**DATA EXTRACTS**

==============================

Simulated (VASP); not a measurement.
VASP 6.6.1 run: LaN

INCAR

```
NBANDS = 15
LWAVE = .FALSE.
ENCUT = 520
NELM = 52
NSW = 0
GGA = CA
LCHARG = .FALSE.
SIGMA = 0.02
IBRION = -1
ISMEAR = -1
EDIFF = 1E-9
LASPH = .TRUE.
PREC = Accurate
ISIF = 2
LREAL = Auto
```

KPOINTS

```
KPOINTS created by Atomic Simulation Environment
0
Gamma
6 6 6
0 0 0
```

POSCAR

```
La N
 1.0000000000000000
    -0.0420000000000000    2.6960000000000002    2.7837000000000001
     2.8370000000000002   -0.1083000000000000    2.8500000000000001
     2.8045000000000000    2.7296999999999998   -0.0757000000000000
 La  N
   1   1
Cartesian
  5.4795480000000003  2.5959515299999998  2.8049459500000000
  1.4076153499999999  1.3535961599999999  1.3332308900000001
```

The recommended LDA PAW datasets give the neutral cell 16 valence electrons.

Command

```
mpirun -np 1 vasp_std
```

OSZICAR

==============================

**TASK ITEM**
Every record above must be duplicated exactly.

**EXERCISE RESULT**
Simulated (VASP); not a measurement.
VASP 6.6.1 run: LaN

INCAR

```
NBANDS = 15
LWAVE = .FALSE.
ENCUT = 520
NELM = 52
NSW = 0
GGA = CA
LCHARG = .FALSE.
SIGMA = 0.02
IBRION = -1
ISMEAR = -1
EDIFF = 1E-9
LASPH = .TRUE.
PREC = Accurate
ISIF = 2
LREAL = Auto
```

KPOINTS

```
KPOINTS created by Atomic Simulation Environment
0
Gamma
6 6 6
0 0 0
```

POSCAR

```
La N
 1.0000000000000000
    -0.0420000000000000    2.6960000000000002    2.7837000000000001
     2.8370000000000002   -0.1083000000000000    2.8500000000000001
     2.8045000000000000    2.7296999999999998   -0.0757000000000000
 La  N
   1   1
Cartesian
  5.4795480000000003  2.5959515299999998  2.8049459500000000
  1.4076153499999999  1.3535961599999999  1.3332308900000001
```

The recommended LDA PAW datasets give the neutral cell 16 valence electrons.

Command

```
mpirun -np 1 vasp_std
```

OSZICAR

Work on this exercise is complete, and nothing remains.